Data provided —
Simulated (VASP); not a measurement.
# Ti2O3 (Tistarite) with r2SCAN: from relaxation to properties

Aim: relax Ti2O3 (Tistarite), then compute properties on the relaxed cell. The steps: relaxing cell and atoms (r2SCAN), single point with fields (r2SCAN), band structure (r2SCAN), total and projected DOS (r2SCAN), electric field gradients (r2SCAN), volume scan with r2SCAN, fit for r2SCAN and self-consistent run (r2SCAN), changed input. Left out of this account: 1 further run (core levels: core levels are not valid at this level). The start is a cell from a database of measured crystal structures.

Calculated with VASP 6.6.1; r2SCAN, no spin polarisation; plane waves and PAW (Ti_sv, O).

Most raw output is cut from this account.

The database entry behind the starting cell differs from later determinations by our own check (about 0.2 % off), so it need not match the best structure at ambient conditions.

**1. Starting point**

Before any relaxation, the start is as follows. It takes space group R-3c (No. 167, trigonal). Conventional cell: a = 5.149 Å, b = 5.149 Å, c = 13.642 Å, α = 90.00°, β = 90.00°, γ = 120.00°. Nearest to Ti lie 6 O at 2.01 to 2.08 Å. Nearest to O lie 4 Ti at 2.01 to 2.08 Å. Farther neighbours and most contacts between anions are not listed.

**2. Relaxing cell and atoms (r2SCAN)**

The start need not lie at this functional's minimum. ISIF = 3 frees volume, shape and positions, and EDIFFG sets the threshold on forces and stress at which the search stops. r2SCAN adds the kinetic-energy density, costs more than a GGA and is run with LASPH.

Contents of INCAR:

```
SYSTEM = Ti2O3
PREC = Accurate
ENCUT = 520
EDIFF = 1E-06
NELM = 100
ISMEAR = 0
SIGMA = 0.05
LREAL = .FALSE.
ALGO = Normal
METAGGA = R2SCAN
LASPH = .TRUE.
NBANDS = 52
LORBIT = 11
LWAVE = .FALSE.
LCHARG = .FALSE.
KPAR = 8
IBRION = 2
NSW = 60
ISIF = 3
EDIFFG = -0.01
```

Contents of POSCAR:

Work order —
Reproduce only what lies between the start of the listing above and the end of the line containing "and atoms (r2SCAN)**", keeping every line exact.

Problem solution —
Simulated (VASP); not a measurement.
# Ti2O3 (Tistarite) with r2SCAN: from relaxation to properties

Aim: relax Ti2O3 (Tistarite), then compute properties on the relaxed cell. The steps: relaxing cell and atoms (r2SCAN), single point with fields (r2SCAN), band structure (r2SCAN), total and projected DOS (r2SCAN), electric field gradients (r2SCAN), volume scan with r2SCAN, fit for r2SCAN and self-consistent run (r2SCAN), changed input. Left out of this account: 1 further run (core levels: core levels are not valid at this level). The start is a cell from a database of measured crystal structures.

Calculated with VASP 6.6.1; r2SCAN, no spin polarisation; plane waves and PAW (Ti_sv, O).

Most raw output is cut from this account.

The database entry behind the starting cell differs from later determinations by our own check (about 0.2 % off), so it need not match the best structure at ambient conditions.

**1. Starting point**

Before any relaxation, the start is as follows. It takes space group R-3c (No. 167, trigonal). Conventional cell: a = 5.149 Å, b = 5.149 Å, c = 13.642 Å, α = 90.00°, β = 90.00°, γ = 120.00°. Nearest to Ti lie 6 O at 2.01 to 2.08 Å. Nearest to O lie 4 Ti at 2.01 to 2.08 Å. Farther neighbours and most contacts between anions are not listed.

**2. Relaxing cell and atoms (r2SCAN)**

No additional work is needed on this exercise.